Provided records START
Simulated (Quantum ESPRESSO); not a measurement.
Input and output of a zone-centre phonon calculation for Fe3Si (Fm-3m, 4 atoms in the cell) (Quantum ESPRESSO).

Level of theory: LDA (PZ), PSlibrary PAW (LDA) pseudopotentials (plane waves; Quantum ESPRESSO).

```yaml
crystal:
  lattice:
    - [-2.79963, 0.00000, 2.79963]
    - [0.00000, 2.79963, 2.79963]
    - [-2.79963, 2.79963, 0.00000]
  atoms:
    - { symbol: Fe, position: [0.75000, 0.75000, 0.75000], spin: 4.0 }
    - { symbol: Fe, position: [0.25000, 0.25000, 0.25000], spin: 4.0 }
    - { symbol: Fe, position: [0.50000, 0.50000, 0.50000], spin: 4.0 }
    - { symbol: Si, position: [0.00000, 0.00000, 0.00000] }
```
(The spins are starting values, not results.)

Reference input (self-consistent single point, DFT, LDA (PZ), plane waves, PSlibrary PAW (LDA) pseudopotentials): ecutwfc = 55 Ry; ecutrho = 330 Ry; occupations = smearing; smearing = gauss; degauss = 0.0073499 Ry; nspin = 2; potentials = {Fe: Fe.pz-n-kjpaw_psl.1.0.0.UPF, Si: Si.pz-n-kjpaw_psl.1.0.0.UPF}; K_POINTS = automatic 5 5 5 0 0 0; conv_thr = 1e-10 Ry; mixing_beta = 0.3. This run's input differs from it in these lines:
Provided records END

**Task item**
Transcribe the data above in full, keeping every word as it is.

**Exercise solution**
Simulated (Quantum ESPRESSO); not a measurement.
Input and output of a zone-centre phonon calculation for Fe3Si (Fm-3m, 4 atoms in the cell) (Quantum ESPRESSO).

Level of theory: LDA (PZ), PSlibrary PAW (LDA) pseudopotentials (plane waves; Quantum ESPRESSO).

```yaml
crystal:
  lattice:
    - [-2.79963, 0.00000, 2.79963]
    - [0.00000, 2.79963, 2.79963]
    - [-2.79963, 2.79963, 0.00000]
  atoms:
    - { symbol: Fe, position: [0.75000, 0.75000, 0.75000], spin: 4.0 }
    - { symbol: Fe, position: [0.25000, 0.25000, 0.25000], spin: 4.0 }
    - { symbol: Fe, position: [0.50000, 0.50000, 0.50000], spin: 4.0 }
    - { symbol: Si, position: [0.00000, 0.00000, 0.00000] }
```
(The spins are starting values, not results.)

Reference input (self-consistent single point, DFT, LDA (PZ), plane waves, PSlibrary PAW (LDA) pseudopotentials): ecutwfc = 55 Ry; ecutrho = 330 Ry; occupations = smearing; smearing = gauss; degauss = 0.0073499 Ry; nspin = 2; potentials = {Fe: Fe.pz-n-kjpaw_psl.1.0.0.UPF, Si: Si.pz-n-kjpaw_psl.1.0.0.UPF}; K_POINTS = automatic 5 5 5 0 0 0; conv_thr = 1e-10 Ry; mixing_beta = 0.3. This run's input differs from it in these lines:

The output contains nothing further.